┌──
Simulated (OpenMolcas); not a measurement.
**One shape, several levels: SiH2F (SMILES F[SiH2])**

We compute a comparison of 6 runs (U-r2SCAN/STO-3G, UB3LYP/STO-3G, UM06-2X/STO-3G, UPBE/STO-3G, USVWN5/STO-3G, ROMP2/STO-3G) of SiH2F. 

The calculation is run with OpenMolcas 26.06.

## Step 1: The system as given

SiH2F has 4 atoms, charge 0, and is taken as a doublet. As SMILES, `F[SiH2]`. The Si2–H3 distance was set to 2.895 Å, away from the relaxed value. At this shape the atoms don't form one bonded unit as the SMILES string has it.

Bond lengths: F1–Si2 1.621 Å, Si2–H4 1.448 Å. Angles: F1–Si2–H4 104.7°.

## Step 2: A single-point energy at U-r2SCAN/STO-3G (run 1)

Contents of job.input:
└──

# Requirement
Both the first line of the data above and the line with "## Step 1: The system as given" must be included; please return exactly those lines and the ones between them.

# Response
Simulated (OpenMolcas); not a measurement.
**One shape, several levels: SiH2F (SMILES F[SiH2])**

We compute a comparison of 6 runs (U-r2SCAN/STO-3G, UB3LYP/STO-3G, UM06-2X/STO-3G, UPBE/STO-3G, USVWN5/STO-3G, ROMP2/STO-3G) of SiH2F. 

The calculation is run with OpenMolcas 26.06.

## Step 1: The system as given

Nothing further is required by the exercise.